[Supplied data]

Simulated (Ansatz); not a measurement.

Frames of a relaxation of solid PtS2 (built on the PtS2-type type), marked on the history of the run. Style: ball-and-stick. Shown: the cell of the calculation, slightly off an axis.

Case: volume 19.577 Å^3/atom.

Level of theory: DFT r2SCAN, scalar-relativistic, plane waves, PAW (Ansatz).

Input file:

[/Supplied data]

> [Work instruction]: Starting at the line above that contains "Frames of a", write out each line exactly until the line that contains "Level of theory: DFT" has been written, and stop there.

> [Solution]:
Frames of a relaxation of solid PtS2 (built on the PtS2-type type), marked on the history of the run. Style: ball-and-stick. Shown: the cell of the calculation, slightly off an axis.

Case: volume 19.577 Å^3/atom.

Level of theory: DFT r2SCAN, scalar-relativistic, plane waves, PAW (Ansatz).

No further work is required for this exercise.